__Exercise__
Give again, word for word, every line in the entries below from the line with "1.9 | -5.88 |" up to and including the line with "2.55 | -7.27 |", and no other line.

__Listed records__
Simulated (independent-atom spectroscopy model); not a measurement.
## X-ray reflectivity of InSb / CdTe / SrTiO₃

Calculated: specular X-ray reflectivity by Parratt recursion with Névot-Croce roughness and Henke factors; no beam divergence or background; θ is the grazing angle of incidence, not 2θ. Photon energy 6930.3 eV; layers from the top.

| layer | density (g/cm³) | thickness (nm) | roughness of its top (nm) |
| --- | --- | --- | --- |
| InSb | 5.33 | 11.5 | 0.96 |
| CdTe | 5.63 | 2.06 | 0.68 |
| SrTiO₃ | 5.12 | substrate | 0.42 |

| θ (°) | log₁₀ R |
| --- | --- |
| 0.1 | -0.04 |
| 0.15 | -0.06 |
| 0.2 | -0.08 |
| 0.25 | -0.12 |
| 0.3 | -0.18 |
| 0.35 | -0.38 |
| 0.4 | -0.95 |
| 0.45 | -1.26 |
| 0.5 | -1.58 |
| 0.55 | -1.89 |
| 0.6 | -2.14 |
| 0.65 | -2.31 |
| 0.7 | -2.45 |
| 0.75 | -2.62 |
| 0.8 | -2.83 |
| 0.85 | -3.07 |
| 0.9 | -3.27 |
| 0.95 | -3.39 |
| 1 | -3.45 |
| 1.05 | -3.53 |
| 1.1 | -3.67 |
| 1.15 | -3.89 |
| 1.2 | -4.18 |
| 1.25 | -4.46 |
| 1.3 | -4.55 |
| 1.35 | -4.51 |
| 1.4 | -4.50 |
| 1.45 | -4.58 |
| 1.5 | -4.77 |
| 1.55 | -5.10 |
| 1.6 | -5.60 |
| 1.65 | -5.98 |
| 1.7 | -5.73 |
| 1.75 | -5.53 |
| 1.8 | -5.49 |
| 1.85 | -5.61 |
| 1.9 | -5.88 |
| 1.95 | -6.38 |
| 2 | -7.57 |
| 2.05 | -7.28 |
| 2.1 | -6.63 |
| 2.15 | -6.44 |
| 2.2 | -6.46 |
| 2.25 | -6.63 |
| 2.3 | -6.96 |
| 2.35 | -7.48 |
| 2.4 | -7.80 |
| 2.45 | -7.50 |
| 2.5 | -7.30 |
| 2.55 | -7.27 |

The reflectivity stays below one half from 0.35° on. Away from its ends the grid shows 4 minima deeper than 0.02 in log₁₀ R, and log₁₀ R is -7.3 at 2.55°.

__Written answer__
| 1.9 | -5.88 |
| 1.95 | -6.38 |
| 2 | -7.57 |
| 2.05 | -7.28 |
| 2.1 | -6.63 |
| 2.15 | -6.44 |
| 2.2 | -6.46 |
| 2.25 | -6.63 |
| 2.3 | -6.96 |
| 2.35 | -7.48 |
| 2.4 | -7.80 |
| 2.45 | -7.50 |
| 2.5 | -7.30 |
| 2.55 | -7.27 |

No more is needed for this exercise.